| Record set |
-*-
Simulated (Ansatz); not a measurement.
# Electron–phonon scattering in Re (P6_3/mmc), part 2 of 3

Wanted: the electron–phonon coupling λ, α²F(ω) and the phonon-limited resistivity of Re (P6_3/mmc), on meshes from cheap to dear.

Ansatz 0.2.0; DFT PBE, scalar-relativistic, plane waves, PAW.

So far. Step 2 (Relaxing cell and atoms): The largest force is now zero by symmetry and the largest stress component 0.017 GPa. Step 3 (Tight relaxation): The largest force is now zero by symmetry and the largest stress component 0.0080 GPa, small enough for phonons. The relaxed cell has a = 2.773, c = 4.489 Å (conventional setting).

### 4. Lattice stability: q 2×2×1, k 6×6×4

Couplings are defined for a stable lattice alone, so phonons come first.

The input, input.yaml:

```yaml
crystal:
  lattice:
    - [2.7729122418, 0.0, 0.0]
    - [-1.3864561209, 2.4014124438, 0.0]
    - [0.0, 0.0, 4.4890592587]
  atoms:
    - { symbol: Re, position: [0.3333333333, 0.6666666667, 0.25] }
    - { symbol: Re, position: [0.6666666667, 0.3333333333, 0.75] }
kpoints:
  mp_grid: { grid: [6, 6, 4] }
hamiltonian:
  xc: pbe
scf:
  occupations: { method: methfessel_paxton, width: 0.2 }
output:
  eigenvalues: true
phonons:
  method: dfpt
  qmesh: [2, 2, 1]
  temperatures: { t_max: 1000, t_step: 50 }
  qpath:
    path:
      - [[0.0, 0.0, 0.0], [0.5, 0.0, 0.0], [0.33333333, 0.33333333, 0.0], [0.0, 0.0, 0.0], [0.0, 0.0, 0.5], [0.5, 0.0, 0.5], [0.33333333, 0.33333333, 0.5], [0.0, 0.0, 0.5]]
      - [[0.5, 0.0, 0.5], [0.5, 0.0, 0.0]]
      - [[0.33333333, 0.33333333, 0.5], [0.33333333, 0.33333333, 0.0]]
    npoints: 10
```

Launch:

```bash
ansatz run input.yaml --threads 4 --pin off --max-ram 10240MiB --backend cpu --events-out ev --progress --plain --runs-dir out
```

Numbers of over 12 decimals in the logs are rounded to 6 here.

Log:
-*-

| Work item |
An exact copy of the lines above, from the one containing "# Electron–phonon scattering" through the one containing "So far. Step", is the whole of the answer.

| Answer area |
# Electron–phonon scattering in Re (P6_3/mmc), part 2 of 3

Wanted: the electron–phonon coupling λ, α²F(ω) and the phonon-limited resistivity of Re (P6_3/mmc), on meshes from cheap to dear.

Ansatz 0.2.0; DFT PBE, scalar-relativistic, plane waves, PAW.

So far. Step 2 (Relaxing cell and atoms): The largest force is now zero by symmetry and the largest stress component 0.017 GPa. Step 3 (Tight relaxation): The largest force is now zero by symmetry and the largest stress component 0.0080 GPa, small enough for phonons. The relaxed cell has a = 2.773, c = 4.489 Å (conventional setting).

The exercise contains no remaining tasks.